Reproduce each record exactly.

== Segment start ==

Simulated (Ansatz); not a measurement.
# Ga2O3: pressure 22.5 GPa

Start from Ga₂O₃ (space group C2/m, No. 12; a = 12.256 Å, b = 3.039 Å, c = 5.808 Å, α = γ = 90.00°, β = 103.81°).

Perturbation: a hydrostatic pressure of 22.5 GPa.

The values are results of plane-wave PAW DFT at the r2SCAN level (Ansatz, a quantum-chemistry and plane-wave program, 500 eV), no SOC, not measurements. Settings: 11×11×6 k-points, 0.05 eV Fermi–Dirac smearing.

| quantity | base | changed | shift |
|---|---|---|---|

== Segment end ==

- **Answer section**:
Simulated (Ansatz); not a measurement.
# Ga2O3: pressure 22.5 GPa

Start from Ga₂O₃ (space group C2/m, No. 12; a = 12.256 Å, b = 3.039 Å, c = 5.808 Å, α = γ = 90.00°, β = 103.81°).

Perturbation: a hydrostatic pressure of 22.5 GPa.

The values are results of plane-wave PAW DFT at the r2SCAN level (Ansatz, a quantum-chemistry and plane-wave program, 500 eV), no SOC, not measurements. Settings: 11×11×6 k-points, 0.05 eV Fermi–Dirac smearing.

| quantity | base | changed | shift |
|---|---|---|---|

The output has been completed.